- _REQUIRED ACTION_: Please retype the listing below exactly, from its opening line through the line where "The sampling is now a 2×2×2 shifted mesh." appears.

START ENTRIES SUPPLIED

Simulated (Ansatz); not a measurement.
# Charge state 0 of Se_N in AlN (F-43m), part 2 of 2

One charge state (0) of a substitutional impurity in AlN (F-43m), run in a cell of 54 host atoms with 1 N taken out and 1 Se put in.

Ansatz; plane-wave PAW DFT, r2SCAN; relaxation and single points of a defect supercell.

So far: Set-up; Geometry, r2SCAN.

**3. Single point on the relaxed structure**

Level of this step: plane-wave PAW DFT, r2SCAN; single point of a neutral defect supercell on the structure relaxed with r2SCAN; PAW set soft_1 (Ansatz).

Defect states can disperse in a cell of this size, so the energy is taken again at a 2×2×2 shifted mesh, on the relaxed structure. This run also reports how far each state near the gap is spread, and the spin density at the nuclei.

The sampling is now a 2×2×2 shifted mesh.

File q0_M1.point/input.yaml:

END ENTRIES SUPPLIED

- _TASK RESPONSE_:
Simulated (Ansatz); not a measurement.
# Charge state 0 of Se_N in AlN (F-43m), part 2 of 2

One charge state (0) of a substitutional impurity in AlN (F-43m), run in a cell of 54 host atoms with 1 N taken out and 1 Se put in.

Ansatz; plane-wave PAW DFT, r2SCAN; relaxation and single points of a defect supercell.

So far: Set-up; Geometry, r2SCAN.

**3. Single point on the relaxed structure**

Level of this step: plane-wave PAW DFT, r2SCAN; single point of a neutral defect supercell on the structure relaxed with r2SCAN; PAW set soft_1 (Ansatz).

Defect states can disperse in a cell of this size, so the energy is taken again at a 2×2×2 shifted mesh, on the relaxed structure. This run also reports how far each state near the gap is spread, and the spin density at the nuclei.

The sampling is now a 2×2×2 shifted mesh.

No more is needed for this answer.